BEGIN DATASET
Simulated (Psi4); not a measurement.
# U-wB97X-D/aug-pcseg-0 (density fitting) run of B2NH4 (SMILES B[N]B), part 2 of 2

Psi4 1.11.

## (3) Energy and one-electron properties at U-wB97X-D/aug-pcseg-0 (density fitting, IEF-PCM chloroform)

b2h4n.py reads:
END DATASET

Transcribe the material in full; every line must match exactly.

** PROBLEM SOLUTION **
Simulated (Psi4); not a measurement.
# U-wB97X-D/aug-pcseg-0 (density fitting) run of B2NH4 (SMILES B[N]B), part 2 of 2

Psi4 1.11.

## (3) Energy and one-electron properties at U-wB97X-D/aug-pcseg-0 (density fitting, IEF-PCM chloroform)

b2h4n.py reads:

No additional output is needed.